From the entries that follow, copy exactly the lines beginning at the line holding "- k-points at the start of the run: 38" and continuing through the line holding "23.3 | -1.60 |".

------ Dataset content

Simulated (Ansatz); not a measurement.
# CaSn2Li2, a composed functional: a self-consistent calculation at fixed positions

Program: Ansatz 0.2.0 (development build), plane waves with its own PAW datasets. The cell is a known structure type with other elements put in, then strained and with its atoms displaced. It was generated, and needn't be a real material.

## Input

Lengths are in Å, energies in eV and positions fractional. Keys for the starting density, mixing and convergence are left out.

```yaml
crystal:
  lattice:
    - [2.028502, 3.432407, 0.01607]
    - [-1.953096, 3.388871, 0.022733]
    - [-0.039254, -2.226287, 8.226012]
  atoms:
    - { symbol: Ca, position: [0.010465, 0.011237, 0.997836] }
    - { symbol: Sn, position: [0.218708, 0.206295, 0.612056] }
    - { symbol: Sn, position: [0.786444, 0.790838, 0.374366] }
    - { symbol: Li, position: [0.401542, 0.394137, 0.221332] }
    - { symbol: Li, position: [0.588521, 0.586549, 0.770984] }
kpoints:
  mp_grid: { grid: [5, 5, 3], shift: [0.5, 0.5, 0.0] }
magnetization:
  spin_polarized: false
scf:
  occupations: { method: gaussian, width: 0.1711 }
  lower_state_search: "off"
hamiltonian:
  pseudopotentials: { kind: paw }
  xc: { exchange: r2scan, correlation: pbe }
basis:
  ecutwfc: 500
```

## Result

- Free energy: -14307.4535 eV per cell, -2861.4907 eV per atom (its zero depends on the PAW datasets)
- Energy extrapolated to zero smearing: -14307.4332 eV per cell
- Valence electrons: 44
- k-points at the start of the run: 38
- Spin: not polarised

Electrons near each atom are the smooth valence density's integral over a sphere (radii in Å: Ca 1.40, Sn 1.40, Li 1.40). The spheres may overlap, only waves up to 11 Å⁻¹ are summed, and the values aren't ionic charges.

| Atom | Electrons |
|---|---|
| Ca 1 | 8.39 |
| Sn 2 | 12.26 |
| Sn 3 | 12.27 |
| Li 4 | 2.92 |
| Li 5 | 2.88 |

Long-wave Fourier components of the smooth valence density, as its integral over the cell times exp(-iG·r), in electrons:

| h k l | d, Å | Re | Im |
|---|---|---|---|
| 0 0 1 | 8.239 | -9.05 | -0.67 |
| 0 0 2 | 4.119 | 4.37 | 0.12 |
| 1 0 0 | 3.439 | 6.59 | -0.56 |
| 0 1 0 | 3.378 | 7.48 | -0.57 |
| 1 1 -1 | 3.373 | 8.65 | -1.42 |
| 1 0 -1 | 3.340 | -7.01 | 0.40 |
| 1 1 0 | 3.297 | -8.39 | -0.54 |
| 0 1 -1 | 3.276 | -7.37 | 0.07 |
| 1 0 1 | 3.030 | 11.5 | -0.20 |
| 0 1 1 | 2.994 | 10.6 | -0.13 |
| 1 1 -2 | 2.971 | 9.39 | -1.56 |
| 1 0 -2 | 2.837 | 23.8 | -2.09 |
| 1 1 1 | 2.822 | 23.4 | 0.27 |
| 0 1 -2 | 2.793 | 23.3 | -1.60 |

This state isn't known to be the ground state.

------------

Exercise output:
- k-points at the start of the run: 38
- Spin: not polarised

Electrons near each atom are the smooth valence density's integral over a sphere (radii in Å: Ca 1.40, Sn 1.40, Li 1.40). The spheres may overlap, only waves up to 11 Å⁻¹ are summed, and the values aren't ionic charges.

| Atom | Electrons |
|---|---|
| Ca 1 | 8.39 |
| Sn 2 | 12.26 |
| Sn 3 | 12.27 |
| Li 4 | 2.92 |
| Li 5 | 2.88 |

Long-wave Fourier components of the smooth valence density, as its integral over the cell times exp(-iG·r), in electrons:

| h k l | d, Å | Re | Im |
|---|---|---|---|
| 0 0 1 | 8.239 | -9.05 | -0.67 |
| 0 0 2 | 4.119 | 4.37 | 0.12 |
| 1 0 0 | 3.439 | 6.59 | -0.56 |
| 0 1 0 | 3.378 | 7.48 | -0.57 |
| 1 1 -1 | 3.373 | 8.65 | -1.42 |
| 1 0 -1 | 3.340 | -7.01 | 0.40 |
| 1 1 0 | 3.297 | -8.39 | -0.54 |
| 0 1 -1 | 3.276 | -7.37 | 0.07 |
| 1 0 1 | 3.030 | 11.5 | -0.20 |
| 0 1 1 | 2.994 | 10.6 | -0.13 |
| 1 1 -2 | 2.971 | 9.39 | -1.56 |
| 1 0 -2 | 2.837 | 23.8 | -2.09 |
| 1 1 1 | 2.822 | 23.4 | 0.27 |
| 0 1 -2 | 2.793 | 23.3 | -1.60 |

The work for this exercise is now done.